Work instruction: Copy the lines below exactly. Start at the first and finish with the line containing "# YS, PBE0: a".

Source data:
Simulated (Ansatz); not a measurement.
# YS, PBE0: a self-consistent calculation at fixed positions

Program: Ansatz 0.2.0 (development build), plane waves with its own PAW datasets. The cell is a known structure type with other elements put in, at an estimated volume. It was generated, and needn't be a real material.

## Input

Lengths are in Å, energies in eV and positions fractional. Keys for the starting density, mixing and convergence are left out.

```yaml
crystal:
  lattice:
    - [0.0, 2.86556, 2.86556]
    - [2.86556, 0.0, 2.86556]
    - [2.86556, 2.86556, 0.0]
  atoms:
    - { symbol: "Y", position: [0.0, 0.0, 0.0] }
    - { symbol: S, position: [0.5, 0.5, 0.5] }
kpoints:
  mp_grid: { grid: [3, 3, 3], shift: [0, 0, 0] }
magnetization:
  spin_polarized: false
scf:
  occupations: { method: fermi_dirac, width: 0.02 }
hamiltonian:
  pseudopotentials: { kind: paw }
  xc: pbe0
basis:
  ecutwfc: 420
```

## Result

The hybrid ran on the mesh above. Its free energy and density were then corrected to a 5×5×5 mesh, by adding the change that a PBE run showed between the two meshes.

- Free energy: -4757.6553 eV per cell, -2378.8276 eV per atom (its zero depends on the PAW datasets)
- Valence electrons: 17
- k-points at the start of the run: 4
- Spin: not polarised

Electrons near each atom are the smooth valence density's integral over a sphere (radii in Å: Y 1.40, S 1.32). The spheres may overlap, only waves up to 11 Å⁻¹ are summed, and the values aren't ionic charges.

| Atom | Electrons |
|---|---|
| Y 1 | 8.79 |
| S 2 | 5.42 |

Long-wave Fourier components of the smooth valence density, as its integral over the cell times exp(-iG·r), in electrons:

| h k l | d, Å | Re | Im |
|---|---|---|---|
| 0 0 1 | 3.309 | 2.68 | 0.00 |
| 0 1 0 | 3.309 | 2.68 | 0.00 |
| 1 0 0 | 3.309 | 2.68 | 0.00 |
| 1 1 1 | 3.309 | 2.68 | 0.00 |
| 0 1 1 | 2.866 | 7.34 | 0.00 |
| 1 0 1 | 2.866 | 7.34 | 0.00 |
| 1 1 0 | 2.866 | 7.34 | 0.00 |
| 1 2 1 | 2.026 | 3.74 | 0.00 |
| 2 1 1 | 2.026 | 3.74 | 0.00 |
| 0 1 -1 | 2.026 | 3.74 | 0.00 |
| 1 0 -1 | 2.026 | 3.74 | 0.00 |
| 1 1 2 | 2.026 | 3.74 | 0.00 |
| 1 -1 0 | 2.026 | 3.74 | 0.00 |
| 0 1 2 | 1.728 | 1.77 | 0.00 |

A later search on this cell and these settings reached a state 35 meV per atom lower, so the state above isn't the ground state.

Your response:
Simulated (Ansatz); not a measurement.
# YS, PBE0: a self-consistent calculation at fixed positions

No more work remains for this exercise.